Segment Start: DATA FOR ANALYSIS

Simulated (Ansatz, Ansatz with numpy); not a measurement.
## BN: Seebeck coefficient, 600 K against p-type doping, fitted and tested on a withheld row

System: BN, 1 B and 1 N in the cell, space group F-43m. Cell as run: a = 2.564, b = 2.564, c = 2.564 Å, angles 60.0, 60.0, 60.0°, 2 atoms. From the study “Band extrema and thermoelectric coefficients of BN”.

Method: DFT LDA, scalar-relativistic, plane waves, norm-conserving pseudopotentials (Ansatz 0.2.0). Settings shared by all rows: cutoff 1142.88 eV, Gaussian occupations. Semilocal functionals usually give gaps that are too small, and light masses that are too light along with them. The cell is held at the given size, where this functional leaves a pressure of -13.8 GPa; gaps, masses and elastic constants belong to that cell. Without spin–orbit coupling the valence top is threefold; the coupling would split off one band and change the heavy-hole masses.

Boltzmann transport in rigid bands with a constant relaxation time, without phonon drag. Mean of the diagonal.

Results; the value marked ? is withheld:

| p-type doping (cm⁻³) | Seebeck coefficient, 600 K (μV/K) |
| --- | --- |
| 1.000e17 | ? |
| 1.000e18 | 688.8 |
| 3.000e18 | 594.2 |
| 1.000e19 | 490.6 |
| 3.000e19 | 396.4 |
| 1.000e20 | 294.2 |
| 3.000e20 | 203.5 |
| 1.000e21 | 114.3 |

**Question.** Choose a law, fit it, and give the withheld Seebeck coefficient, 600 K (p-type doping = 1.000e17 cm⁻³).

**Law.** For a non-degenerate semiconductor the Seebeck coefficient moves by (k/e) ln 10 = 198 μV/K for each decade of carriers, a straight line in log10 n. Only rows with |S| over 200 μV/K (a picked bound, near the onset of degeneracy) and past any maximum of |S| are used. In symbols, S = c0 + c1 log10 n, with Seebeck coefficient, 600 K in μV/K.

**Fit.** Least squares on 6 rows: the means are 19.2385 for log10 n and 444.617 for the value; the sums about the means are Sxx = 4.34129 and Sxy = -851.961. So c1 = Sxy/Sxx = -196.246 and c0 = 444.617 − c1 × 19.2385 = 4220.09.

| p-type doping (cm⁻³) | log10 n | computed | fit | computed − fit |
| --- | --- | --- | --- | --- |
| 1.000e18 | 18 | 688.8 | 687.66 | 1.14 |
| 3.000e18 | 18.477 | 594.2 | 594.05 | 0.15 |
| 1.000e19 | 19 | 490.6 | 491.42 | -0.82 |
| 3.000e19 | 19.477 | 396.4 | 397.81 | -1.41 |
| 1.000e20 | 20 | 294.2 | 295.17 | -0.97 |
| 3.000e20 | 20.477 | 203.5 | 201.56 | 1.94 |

Segment End: DATA FOR ANALYSIS

BRIEF. Repeat the entries above exactly, from the first line through the line containing "## BN: Seebeck".

ANSWER BOX.
Simulated (Ansatz, Ansatz with numpy); not a measurement.
## BN: Seebeck coefficient, 600 K against p-type doping, fitted and tested on a withheld row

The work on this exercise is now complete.